***** Provided records *****

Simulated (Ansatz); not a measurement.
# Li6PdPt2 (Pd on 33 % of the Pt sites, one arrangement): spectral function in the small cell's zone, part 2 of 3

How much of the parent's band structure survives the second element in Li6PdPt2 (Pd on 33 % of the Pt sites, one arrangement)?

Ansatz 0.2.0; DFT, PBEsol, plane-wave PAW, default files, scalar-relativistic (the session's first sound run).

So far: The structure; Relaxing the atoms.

*****

Requirement -
Repeat the lines above with every word intact.

Exercise result -
Simulated (Ansatz); not a measurement.
# Li6PdPt2 (Pd on 33 % of the Pt sites, one arrangement): spectral function in the small cell's zone, part 2 of 3

How much of the parent's band structure survives the second element in Li6PdPt2 (Pd on 33 % of the Pt sites, one arrangement)?

Ansatz 0.2.0; DFT, PBEsol, plane-wave PAW, default files, scalar-relativistic (the session's first sound run).

So far: The structure; Relaxing the atoms.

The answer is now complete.